Assignment:
Please repeat the lines below, exactly and only, from the one that holds "-11.2 (⁵¹V) |" through the one that holds "### Step 2. Ions relaxed at fixed cell".

Provided records:
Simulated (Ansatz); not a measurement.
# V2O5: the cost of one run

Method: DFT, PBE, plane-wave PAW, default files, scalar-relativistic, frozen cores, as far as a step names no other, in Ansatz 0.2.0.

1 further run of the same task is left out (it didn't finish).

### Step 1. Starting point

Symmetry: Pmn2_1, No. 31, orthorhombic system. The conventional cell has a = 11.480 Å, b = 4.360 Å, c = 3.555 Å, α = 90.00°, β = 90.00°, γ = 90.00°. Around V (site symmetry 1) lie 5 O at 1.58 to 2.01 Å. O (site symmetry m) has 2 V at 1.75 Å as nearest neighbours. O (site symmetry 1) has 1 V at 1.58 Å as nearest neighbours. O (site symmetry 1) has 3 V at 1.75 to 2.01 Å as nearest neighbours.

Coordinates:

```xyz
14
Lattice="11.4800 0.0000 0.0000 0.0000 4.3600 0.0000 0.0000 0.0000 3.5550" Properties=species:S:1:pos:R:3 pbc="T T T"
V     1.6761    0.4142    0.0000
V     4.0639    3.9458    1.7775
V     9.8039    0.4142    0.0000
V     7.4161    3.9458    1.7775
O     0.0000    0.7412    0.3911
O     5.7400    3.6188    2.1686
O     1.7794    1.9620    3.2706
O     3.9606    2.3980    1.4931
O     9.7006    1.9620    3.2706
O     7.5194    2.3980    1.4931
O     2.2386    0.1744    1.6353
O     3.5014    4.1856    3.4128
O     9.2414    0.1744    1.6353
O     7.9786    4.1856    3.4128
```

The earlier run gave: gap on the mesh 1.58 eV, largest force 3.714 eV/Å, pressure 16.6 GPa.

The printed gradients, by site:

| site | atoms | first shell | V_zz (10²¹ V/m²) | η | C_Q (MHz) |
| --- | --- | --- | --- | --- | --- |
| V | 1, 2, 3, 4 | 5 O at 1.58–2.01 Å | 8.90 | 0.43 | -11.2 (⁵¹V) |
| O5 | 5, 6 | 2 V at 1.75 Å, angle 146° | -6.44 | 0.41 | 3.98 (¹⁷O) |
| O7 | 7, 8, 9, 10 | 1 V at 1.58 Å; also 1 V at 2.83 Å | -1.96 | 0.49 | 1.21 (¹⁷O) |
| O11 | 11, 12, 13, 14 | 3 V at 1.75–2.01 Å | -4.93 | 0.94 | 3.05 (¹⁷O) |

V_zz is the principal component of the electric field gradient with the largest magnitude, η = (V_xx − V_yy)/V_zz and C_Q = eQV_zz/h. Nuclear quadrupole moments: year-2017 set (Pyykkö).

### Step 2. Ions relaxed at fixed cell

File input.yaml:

Reply:
| V | 1, 2, 3, 4 | 5 O at 1.58–2.01 Å | 8.90 | 0.43 | -11.2 (⁵¹V) |
| O5 | 5, 6 | 2 V at 1.75 Å, angle 146° | -6.44 | 0.41 | 3.98 (¹⁷O) |
| O7 | 7, 8, 9, 10 | 1 V at 1.58 Å; also 1 V at 2.83 Å | -1.96 | 0.49 | 1.21 (¹⁷O) |
| O11 | 11, 12, 13, 14 | 3 V at 1.75–2.01 Å | -4.93 | 0.94 | 3.05 (¹⁷O) |

V_zz is the principal component of the electric field gradient with the largest magnitude, η = (V_xx − V_yy)/V_zz and C_Q = eQV_zz/h. Nuclear quadrupole moments: year-2017 set (Pyykkö).

### Step 2. Ions relaxed at fixed cell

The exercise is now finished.